• [Record extracts]
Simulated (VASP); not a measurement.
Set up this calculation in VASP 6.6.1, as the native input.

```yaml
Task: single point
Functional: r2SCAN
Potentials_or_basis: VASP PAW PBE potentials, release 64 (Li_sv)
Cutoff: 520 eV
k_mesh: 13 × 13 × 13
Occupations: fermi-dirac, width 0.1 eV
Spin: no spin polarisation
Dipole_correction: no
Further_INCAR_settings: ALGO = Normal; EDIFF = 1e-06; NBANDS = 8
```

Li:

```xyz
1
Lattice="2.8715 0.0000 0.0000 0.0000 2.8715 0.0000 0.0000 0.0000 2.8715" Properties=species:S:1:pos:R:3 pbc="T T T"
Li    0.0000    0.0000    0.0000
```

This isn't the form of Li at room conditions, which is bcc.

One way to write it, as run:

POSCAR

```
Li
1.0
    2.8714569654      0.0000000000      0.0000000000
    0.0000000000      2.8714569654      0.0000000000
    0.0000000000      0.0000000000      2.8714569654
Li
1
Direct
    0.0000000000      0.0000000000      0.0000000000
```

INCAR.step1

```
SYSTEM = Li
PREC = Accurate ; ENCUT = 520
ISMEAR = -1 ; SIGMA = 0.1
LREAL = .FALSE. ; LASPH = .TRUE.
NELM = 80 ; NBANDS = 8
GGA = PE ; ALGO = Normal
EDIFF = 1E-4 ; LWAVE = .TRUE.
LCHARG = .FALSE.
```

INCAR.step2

• [Required action] Extract all the material, leaving every line as it is.

• [Written solution]
Simulated (VASP); not a measurement.
Set up this calculation in VASP 6.6.1, as the native input.

```yaml
Task: single point
Functional: r2SCAN
Potentials_or_basis: VASP PAW PBE potentials, release 64 (Li_sv)
Cutoff: 520 eV
k_mesh: 13 × 13 × 13
Occupations: fermi-dirac, width 0.1 eV
Spin: no spin polarisation
Dipole_correction: no
Further_INCAR_settings: ALGO = Normal; EDIFF = 1e-06; NBANDS = 8
```

Li:

```xyz
1
Lattice="2.8715 0.0000 0.0000 0.0000 2.8715 0.0000 0.0000 0.0000 2.8715" Properties=species:S:1:pos:R:3 pbc="T T T"
Li    0.0000    0.0000    0.0000
```

This isn't the form of Li at room conditions, which is bcc.

One way to write it, as run:

POSCAR

```
Li
1.0
    2.8714569654      0.0000000000      0.0000000000
    0.0000000000      2.8714569654      0.0000000000
    0.0000000000      0.0000000000      2.8714569654
Li
1
Direct
    0.0000000000      0.0000000000      0.0000000000
```

INCAR.step1

```
SYSTEM = Li
PREC = Accurate ; ENCUT = 520
ISMEAR = -1 ; SIGMA = 0.1
LREAL = .FALSE. ; LASPH = .TRUE.
NELM = 80 ; NBANDS = 8
GGA = PE ; ALGO = Normal
EDIFF = 1E-4 ; LWAVE = .TRUE.
LCHARG = .FALSE.
```

INCAR.step2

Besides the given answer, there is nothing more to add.